Assignment — Two lines in the data below mark the range: the one with "## Na₃PS₄: consecutive steps of a trajectory" and the one with "All numbers below". Return both, along with every line between them, exactly.

Information given —
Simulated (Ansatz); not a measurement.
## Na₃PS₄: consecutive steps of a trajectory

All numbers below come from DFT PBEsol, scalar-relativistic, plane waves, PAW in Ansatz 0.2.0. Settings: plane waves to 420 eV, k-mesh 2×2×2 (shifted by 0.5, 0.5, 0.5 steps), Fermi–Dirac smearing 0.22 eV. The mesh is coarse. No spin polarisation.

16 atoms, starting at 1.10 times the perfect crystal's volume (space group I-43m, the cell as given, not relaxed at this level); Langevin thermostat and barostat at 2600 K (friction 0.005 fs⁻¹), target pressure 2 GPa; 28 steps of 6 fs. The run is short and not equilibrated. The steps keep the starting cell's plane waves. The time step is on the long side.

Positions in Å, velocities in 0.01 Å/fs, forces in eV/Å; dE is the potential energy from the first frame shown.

Response box —
## Na₃PS₄: consecutive steps of a trajectory

All numbers below come from DFT PBEsol, scalar-relativistic, plane waves, PAW in Ansatz 0.2.0. Settings: plane waves to 420 eV, k-mesh 2×2×2 (shifted by 0.5, 0.5, 0.5 steps), Fermi–Dirac smearing 0.22 eV. The mesh is coarse. No spin polarisation.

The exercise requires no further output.